> **Action item**: What you return should match the records below exactly.

> **Data to examine**:
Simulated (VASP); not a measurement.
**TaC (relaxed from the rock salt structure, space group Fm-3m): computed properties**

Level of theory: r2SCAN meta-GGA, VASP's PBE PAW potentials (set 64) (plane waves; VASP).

> **Exercise response**:
Simulated (VASP); not a measurement.
**TaC (relaxed from the rock salt structure, space group Fm-3m): computed properties**

Level of theory: r2SCAN meta-GGA, VASP's PBE PAW potentials (set 64) (plane waves; VASP).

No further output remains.